**ACTIVITY:** Give back an exact copy of the lines in the records below, from the line that has "Calculations: Ansatz (a" through the line that has "Solution. Least squares", and nothing besides.

**EXTRACTED INFORMATION:**
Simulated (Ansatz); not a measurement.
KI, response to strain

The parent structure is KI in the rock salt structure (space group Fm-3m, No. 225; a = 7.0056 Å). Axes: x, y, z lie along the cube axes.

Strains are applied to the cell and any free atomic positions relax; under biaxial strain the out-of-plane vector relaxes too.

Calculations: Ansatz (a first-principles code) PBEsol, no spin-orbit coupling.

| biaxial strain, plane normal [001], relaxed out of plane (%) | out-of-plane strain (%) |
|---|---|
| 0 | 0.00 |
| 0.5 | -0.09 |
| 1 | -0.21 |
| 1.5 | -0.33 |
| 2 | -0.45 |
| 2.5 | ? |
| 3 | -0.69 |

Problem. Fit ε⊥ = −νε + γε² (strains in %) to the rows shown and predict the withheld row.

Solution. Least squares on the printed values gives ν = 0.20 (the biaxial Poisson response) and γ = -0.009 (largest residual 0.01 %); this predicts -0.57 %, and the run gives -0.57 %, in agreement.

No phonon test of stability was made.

**EXERCISE RESPONSE:**
Calculations: Ansatz (a first-principles code) PBEsol, no spin-orbit coupling.

| biaxial strain, plane normal [001], relaxed out of plane (%) | out-of-plane strain (%) |
|---|---|
| 0 | 0.00 |
| 0.5 | -0.09 |
| 1 | -0.21 |
| 1.5 | -0.33 |
| 2 | -0.45 |
| 2.5 | ? |
| 3 | -0.69 |

Problem. Fit ε⊥ = −νε + γε² (strains in %) to the rows shown and predict the withheld row.

Solution. Least squares on the printed values gives ν = 0.20 (the biaxial Poisson response) and γ = -0.009 (largest residual 0.01 %); this predicts -0.57 %, and the run gives -0.57 %, in agreement.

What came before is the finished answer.